For this exercise, print all of the data exactly as given.

(Beginning of AVAILABLE DATA)

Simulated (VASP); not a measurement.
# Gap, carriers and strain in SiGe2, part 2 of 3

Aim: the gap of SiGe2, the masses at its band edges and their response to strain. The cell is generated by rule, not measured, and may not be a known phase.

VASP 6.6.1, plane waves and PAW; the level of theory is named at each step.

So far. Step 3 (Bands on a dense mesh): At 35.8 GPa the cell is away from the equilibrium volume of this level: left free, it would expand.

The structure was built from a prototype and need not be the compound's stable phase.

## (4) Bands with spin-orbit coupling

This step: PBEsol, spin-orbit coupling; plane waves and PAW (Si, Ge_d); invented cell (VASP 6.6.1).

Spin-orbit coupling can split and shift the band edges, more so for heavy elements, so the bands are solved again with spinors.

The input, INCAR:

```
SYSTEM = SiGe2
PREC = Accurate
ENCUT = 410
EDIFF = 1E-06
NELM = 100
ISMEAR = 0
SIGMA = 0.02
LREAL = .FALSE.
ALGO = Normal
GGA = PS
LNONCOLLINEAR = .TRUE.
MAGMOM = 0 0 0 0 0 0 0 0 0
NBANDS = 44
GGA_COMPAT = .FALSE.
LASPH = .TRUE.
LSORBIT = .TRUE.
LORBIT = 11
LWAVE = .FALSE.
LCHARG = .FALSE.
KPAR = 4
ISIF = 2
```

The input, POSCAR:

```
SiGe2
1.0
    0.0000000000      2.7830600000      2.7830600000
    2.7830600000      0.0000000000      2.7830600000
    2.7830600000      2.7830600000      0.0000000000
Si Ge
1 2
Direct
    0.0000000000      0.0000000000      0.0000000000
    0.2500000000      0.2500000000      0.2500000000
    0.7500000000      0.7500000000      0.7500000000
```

(End of AVAILABLE DATA)

TASK RESULT.
Simulated (VASP); not a measurement.
# Gap, carriers and strain in SiGe2, part 2 of 3

Aim: the gap of SiGe2, the masses at its band edges and their response to strain. The cell is generated by rule, not measured, and may not be a known phase.

VASP 6.6.1, plane waves and PAW; the level of theory is named at each step.

So far. Step 3 (Bands on a dense mesh): At 35.8 GPa the cell is away from the equilibrium volume of this level: left free, it would expand.

The structure was built from a prototype and need not be the compound's stable phase.

## (4) Bands with spin-orbit coupling

This step: PBEsol, spin-orbit coupling; plane waves and PAW (Si, Ge_d); invented cell (VASP 6.6.1).

Spin-orbit coupling can split and shift the band edges, more so for heavy elements, so the bands are solved again with spinors.

The input, INCAR:

```
SYSTEM = SiGe2
PREC = Accurate
ENCUT = 410
EDIFF = 1E-06
NELM = 100
ISMEAR = 0
SIGMA = 0.02
LREAL = .FALSE.
ALGO = Normal
GGA = PS
LNONCOLLINEAR = .TRUE.
MAGMOM = 0 0 0 0 0 0 0 0 0
NBANDS = 44
GGA_COMPAT = .FALSE.
LASPH = .TRUE.
LSORBIT = .TRUE.
LORBIT = 11
LWAVE = .FALSE.
LCHARG = .FALSE.
KPAR = 4
ISIF = 2
```

The input, POSCAR:

```
SiGe2
1.0
    0.0000000000      2.7830600000      2.7830600000
    2.7830600000      0.0000000000      2.7830600000
    2.7830600000      2.7830600000      0.0000000000
Si Ge
1 2
Direct
    0.0000000000      0.0000000000      0.0000000000
    0.2500000000      0.2500000000      0.2500000000
    0.7500000000      0.7500000000      0.7500000000
```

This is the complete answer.